• **RECORDS PROVIDED**:
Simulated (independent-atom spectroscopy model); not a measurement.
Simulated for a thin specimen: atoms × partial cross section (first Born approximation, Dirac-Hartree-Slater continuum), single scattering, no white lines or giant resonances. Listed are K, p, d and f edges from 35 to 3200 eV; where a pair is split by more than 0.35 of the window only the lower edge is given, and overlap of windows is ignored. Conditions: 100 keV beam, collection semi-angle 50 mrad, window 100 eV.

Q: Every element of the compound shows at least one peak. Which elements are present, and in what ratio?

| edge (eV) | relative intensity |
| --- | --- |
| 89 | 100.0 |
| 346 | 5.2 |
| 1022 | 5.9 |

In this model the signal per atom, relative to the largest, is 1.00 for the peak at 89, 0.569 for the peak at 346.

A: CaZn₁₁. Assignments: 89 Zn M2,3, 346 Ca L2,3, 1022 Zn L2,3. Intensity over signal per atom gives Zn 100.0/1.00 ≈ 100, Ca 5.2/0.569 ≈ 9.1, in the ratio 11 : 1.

• **WORK ORDER**:
Output all of the data exactly.

• **RESULT**:
Simulated (independent-atom spectroscopy model); not a measurement.
Simulated for a thin specimen: atoms × partial cross section (first Born approximation, Dirac-Hartree-Slater continuum), single scattering, no white lines or giant resonances. Listed are K, p, d and f edges from 35 to 3200 eV; where a pair is split by more than 0.35 of the window only the lower edge is given, and overlap of windows is ignored. Conditions: 100 keV beam, collection semi-angle 50 mrad, window 100 eV.

Q: Every element of the compound shows at least one peak. Which elements are present, and in what ratio?

| edge (eV) | relative intensity |
| --- | --- |
| 89 | 100.0 |
| 346 | 5.2 |
| 1022 | 5.9 |

In this model the signal per atom, relative to the largest, is 1.00 for the peak at 89, 0.569 for the peak at 346.

A: CaZn₁₁. Assignments: 89 Zn M2,3, 346 Ca L2,3, 1022 Zn L2,3. Intensity over signal per atom gives Zn 100.0/1.00 ≈ 100, Ca 5.2/0.569 ≈ 9.1, in the ratio 11 : 1.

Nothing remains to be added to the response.